__Assigned task__. Only an exact, complete copy of the listing will serve as the answer.

__Data__.
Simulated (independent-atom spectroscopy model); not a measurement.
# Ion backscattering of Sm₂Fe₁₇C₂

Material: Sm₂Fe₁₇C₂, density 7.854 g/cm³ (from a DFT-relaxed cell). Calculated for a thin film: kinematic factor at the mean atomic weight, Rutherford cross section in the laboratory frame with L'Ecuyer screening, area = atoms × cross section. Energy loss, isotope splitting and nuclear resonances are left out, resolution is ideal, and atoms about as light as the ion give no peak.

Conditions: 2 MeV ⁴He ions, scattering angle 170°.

__Written answer__.
Simulated (independent-atom spectroscopy model); not a measurement.
# Ion backscattering of Sm₂Fe₁₇C₂

Material: Sm₂Fe₁₇C₂, density 7.854 g/cm³ (from a DFT-relaxed cell). Calculated for a thin film: kinematic factor at the mean atomic weight, Rutherford cross section in the laboratory frame with L'Ecuyer screening, area = atoms × cross section. Energy loss, isotope splitting and nuclear resonances are left out, resolution is ideal, and atoms about as light as the ion give no peak.

Conditions: 2 MeV ⁴He ions, scattering angle 170°.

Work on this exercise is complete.